BEGIN ENTRIES SHOWN
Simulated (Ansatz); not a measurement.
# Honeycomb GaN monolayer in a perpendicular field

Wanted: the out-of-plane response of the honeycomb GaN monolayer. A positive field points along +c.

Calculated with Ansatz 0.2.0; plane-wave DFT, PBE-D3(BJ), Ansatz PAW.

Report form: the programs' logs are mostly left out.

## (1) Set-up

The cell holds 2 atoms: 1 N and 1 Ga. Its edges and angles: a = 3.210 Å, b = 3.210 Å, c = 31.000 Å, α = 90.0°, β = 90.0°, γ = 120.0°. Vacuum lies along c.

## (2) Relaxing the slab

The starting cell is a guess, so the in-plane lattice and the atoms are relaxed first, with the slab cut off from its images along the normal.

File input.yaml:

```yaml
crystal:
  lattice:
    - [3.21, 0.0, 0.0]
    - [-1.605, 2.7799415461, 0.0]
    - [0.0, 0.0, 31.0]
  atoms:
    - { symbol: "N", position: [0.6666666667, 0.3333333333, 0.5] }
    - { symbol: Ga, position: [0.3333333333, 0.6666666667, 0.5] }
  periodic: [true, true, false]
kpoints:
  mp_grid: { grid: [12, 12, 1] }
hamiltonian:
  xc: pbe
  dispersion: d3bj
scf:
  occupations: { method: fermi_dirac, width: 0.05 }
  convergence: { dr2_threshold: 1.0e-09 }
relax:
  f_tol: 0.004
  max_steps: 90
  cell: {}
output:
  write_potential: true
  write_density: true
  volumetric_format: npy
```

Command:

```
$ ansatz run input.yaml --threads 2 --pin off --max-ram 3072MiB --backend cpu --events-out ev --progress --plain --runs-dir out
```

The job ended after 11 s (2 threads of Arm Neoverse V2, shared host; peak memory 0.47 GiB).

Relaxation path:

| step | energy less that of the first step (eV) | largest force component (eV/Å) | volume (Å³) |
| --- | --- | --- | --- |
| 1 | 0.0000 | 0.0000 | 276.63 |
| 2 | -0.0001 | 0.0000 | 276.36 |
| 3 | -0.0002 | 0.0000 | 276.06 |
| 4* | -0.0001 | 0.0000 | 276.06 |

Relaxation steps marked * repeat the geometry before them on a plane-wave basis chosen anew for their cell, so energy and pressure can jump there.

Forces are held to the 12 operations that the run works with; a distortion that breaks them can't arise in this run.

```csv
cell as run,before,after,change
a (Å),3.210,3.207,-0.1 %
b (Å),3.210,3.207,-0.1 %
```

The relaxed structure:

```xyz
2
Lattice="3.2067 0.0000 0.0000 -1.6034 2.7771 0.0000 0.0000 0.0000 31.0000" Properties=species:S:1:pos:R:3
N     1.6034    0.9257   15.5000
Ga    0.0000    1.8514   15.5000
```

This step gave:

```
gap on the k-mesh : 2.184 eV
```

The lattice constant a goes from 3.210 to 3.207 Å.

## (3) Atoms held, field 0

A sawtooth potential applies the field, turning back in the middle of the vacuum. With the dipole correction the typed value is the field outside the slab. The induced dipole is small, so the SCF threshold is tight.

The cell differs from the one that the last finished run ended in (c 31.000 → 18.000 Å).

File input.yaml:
END ENTRIES SHOWN

- [WORK ORDER]
Output exactly the lines of the records from the first through the one bearing "0.0000 | 276.36 |", both ends included.

- [EXPECTED ANSWER]
Simulated (Ansatz); not a measurement.
# Honeycomb GaN monolayer in a perpendicular field

Wanted: the out-of-plane response of the honeycomb GaN monolayer. A positive field points along +c.

Calculated with Ansatz 0.2.0; plane-wave DFT, PBE-D3(BJ), Ansatz PAW.

Report form: the programs' logs are mostly left out.

## (1) Set-up

The cell holds 2 atoms: 1 N and 1 Ga. Its edges and angles: a = 3.210 Å, b = 3.210 Å, c = 31.000 Å, α = 90.0°, β = 90.0°, γ = 120.0°. Vacuum lies along c.

## (2) Relaxing the slab

The starting cell is a guess, so the in-plane lattice and the atoms are relaxed first, with the slab cut off from its images along the normal.

File input.yaml:

```yaml
crystal:
  lattice:
    - [3.21, 0.0, 0.0]
    - [-1.605, 2.7799415461, 0.0]
    - [0.0, 0.0, 31.0]
  atoms:
    - { symbol: "N", position: [0.6666666667, 0.3333333333, 0.5] }
    - { symbol: Ga, position: [0.3333333333, 0.6666666667, 0.5] }
  periodic: [true, true, false]
kpoints:
  mp_grid: { grid: [12, 12, 1] }
hamiltonian:
  xc: pbe
  dispersion: d3bj
scf:
  occupations: { method: fermi_dirac, width: 0.05 }
  convergence: { dr2_threshold: 1.0e-09 }
relax:
  f_tol: 0.004
  max_steps: 90
  cell: {}
output:
  write_potential: true
  write_density: true
  volumetric_format: npy
```

Command:

```
$ ansatz run input.yaml --threads 2 --pin off --max-ram 3072MiB --backend cpu --events-out ev --progress --plain --runs-dir out
```

The job ended after 11 s (2 threads of Arm Neoverse V2, shared host; peak memory 0.47 GiB).

Relaxation path:

| step | energy less that of the first step (eV) | largest force component (eV/Å) | volume (Å³) |
| --- | --- | --- | --- |
| 1 | 0.0000 | 0.0000 | 276.63 |
| 2 | -0.0001 | 0.0000 | 276.36 |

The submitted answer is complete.